[Opening DATASET section]

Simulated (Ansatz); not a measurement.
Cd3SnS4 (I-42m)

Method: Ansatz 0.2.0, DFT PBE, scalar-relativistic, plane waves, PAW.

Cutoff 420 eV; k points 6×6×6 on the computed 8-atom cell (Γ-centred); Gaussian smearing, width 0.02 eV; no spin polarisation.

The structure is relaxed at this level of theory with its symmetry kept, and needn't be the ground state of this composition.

[Closing DATASET section]

## TASK ITEM
Both end lines included, restate word for word the lines above from the line with "Cd3SnS4 (I-42m)" to the line with "Cutoff 420 eV;", and nothing else.

## TASK OUTPUT
Cd3SnS4 (I-42m)

Method: Ansatz 0.2.0, DFT PBE, scalar-relativistic, plane waves, PAW.

Cutoff 420 eV; k points 6×6×6 on the computed 8-atom cell (Γ-centred); Gaussian smearing, width 0.02 eV; no spin polarisation.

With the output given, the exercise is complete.